Work task: Write out the lines from the top of the material through the line with "The runs use", exactly and with nothing added.

*-*-*
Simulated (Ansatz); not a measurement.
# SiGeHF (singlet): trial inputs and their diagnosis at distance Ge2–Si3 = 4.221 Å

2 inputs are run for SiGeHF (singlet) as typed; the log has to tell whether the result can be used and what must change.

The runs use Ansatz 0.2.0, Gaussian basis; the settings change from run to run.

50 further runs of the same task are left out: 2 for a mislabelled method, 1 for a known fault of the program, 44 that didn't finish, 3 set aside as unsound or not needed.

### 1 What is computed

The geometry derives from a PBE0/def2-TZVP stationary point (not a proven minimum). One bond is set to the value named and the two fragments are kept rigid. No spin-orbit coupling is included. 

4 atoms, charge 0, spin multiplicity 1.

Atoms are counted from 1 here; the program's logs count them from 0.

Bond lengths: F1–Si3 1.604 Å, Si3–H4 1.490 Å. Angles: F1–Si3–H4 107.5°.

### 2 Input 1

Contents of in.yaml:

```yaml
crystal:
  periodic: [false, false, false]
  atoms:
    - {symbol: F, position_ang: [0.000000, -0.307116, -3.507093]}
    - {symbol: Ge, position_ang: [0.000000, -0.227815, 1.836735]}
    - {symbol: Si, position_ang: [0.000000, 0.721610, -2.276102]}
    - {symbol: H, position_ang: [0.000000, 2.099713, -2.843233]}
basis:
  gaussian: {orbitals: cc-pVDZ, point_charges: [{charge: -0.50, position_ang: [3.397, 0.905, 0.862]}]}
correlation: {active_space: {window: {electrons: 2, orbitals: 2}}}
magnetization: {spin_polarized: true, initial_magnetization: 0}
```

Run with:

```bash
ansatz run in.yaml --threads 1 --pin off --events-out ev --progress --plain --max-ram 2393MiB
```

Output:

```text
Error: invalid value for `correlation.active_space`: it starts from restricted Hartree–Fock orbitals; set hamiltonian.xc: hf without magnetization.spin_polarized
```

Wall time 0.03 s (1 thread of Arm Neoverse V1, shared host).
*-*-*

Task output:
Simulated (Ansatz); not a measurement.
# SiGeHF (singlet): trial inputs and their diagnosis at distance Ge2–Si3 = 4.221 Å

2 inputs are run for SiGeHF (singlet) as typed; the log has to tell whether the result can be used and what must change.

The runs use Ansatz 0.2.0, Gaussian basis; the settings change from run to run.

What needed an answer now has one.